[REQUIRED ACTION]: Write each entry out again exactly, with nothing omitted.

[DATA UNDER STUDY]:
++++++++
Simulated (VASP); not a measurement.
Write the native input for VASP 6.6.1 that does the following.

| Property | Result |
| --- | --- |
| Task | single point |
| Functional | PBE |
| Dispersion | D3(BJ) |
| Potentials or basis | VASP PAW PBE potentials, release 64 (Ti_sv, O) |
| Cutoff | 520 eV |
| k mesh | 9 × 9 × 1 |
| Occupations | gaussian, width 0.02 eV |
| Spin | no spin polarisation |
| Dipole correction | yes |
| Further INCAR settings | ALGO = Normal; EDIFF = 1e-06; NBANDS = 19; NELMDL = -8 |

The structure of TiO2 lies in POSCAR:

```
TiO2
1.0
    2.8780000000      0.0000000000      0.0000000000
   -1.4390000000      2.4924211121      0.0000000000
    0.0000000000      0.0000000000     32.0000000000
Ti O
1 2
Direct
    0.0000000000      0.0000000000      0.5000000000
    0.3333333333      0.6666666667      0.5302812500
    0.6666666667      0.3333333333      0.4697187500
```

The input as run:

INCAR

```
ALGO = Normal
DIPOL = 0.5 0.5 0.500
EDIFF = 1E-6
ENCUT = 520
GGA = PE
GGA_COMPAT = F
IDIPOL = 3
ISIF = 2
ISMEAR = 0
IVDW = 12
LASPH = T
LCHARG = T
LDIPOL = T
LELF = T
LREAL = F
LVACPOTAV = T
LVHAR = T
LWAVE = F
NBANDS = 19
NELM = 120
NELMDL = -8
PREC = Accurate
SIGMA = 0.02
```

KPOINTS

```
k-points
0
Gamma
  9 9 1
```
++++++++

[EXERCISE RESPONSE]:
Simulated (VASP); not a measurement.
Write the native input for VASP 6.6.1 that does the following.

| Property | Result |
| --- | --- |
| Task | single point |
| Functional | PBE |
| Dispersion | D3(BJ) |
| Potentials or basis | VASP PAW PBE potentials, release 64 (Ti_sv, O) |
| Cutoff | 520 eV |
| k mesh | 9 × 9 × 1 |
| Occupations | gaussian, width 0.02 eV |
| Spin | no spin polarisation |
| Dipole correction | yes |
| Further INCAR settings | ALGO = Normal; EDIFF = 1e-06; NBANDS = 19; NELMDL = -8 |

The structure of TiO2 lies in POSCAR:

```
TiO2
1.0
    2.8780000000      0.0000000000      0.0000000000
   -1.4390000000      2.4924211121      0.0000000000
    0.0000000000      0.0000000000     32.0000000000
Ti O
1 2
Direct
    0.0000000000      0.0000000000      0.5000000000
    0.3333333333      0.6666666667      0.5302812500
    0.6666666667      0.3333333333      0.4697187500
```

The input as run:

INCAR

```
ALGO = Normal
DIPOL = 0.5 0.5 0.500
EDIFF = 1E-6
ENCUT = 520
GGA = PE
GGA_COMPAT = F
IDIPOL = 3
ISIF = 2
ISMEAR = 0
IVDW = 12
LASPH = T
LCHARG = T
LDIPOL = T
LELF = T
LREAL = F
LVACPOTAV = T
LVHAR = T
LWAVE = F
NBANDS = 19
NELM = 120
NELMDL = -8
PREC = Accurate
SIGMA = 0.02
```

KPOINTS

```
k-points
0
Gamma
  9 9 1
```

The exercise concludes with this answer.